▶ Activity: A verbatim transcript of the lines below, starting at the first and ending with the one that holds "## 1. The structure", is what should be produced.

Information supplied Start Marker
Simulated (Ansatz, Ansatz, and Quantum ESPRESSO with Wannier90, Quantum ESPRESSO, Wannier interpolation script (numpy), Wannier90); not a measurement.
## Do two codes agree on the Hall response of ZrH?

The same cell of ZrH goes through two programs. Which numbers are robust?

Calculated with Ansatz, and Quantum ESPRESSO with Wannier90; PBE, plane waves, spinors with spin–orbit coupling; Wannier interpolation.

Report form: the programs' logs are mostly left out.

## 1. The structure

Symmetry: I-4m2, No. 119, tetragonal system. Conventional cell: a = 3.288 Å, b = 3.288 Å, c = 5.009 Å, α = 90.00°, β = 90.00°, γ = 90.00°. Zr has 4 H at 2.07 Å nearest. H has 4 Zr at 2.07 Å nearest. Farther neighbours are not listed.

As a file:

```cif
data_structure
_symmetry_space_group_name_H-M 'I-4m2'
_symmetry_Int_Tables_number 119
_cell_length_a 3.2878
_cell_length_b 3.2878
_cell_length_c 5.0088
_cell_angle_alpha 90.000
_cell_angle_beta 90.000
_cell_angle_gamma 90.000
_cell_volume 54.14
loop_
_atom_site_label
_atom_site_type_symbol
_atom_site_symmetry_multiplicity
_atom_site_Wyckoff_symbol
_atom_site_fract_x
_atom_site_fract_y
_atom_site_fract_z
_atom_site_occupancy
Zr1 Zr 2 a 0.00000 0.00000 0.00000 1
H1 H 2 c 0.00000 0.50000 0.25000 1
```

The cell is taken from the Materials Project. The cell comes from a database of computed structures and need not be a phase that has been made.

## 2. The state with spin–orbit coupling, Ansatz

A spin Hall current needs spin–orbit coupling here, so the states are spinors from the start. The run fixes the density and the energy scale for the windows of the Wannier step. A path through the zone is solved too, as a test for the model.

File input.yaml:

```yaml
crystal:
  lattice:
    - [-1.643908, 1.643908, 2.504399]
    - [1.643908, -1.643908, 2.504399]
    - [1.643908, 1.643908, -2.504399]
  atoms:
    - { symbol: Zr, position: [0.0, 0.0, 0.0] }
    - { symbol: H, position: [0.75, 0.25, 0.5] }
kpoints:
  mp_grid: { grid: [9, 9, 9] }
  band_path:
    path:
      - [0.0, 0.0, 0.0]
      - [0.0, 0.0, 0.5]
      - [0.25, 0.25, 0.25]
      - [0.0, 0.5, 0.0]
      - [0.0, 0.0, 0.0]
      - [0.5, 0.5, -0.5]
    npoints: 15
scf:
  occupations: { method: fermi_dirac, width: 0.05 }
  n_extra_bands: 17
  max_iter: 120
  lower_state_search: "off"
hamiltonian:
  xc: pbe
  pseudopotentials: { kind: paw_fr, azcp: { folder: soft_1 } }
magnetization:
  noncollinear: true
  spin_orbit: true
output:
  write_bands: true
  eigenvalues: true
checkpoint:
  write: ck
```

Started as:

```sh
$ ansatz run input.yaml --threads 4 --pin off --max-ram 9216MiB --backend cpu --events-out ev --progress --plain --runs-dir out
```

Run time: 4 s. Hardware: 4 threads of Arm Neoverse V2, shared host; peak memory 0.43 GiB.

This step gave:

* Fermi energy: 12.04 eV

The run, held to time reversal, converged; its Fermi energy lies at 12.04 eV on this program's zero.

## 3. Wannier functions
Information supplied End Marker

▶ Exercise response:
Simulated (Ansatz, Ansatz, and Quantum ESPRESSO with Wannier90, Quantum ESPRESSO, Wannier interpolation script (numpy), Wannier90); not a measurement.
## Do two codes agree on the Hall response of ZrH?

The same cell of ZrH goes through two programs. Which numbers are robust?

Calculated with Ansatz, and Quantum ESPRESSO with Wannier90; PBE, plane waves, spinors with spin–orbit coupling; Wannier interpolation.

Report form: the programs' logs are mostly left out.

## 1. The structure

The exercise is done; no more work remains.